##### Extracted data

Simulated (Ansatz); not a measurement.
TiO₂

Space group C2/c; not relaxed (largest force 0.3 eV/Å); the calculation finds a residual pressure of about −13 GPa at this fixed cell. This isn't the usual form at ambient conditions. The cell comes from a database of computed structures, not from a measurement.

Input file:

##########

▸ **Work instruction**:
The whole listing above needs to be written out exactly.

▸ **Answer space**:
Simulated (Ansatz); not a measurement.
TiO₂

Space group C2/c; not relaxed (largest force 0.3 eV/Å); the calculation finds a residual pressure of about −13 GPa at this fixed cell. This isn't the usual form at ambient conditions. The cell comes from a database of computed structures, not from a measurement.

Input file:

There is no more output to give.